## GIVEN INFORMATION
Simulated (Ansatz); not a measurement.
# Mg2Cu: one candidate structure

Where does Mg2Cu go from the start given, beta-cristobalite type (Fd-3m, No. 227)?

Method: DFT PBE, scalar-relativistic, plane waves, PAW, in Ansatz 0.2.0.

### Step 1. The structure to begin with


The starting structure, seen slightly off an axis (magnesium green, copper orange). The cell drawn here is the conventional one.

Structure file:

## REQUIRED ACTION
Nothing should be changed: write out all of the data as is.

## ANSWER SPACE
Simulated (Ansatz); not a measurement.
# Mg2Cu: one candidate structure

Where does Mg2Cu go from the start given, beta-cristobalite type (Fd-3m, No. 227)?

Method: DFT PBE, scalar-relativistic, plane waves, PAW, in Ansatz 0.2.0.

### Step 1. The structure to begin with


The starting structure, seen slightly off an axis (magnesium green, copper orange). The cell drawn here is the conventional one.

Structure file:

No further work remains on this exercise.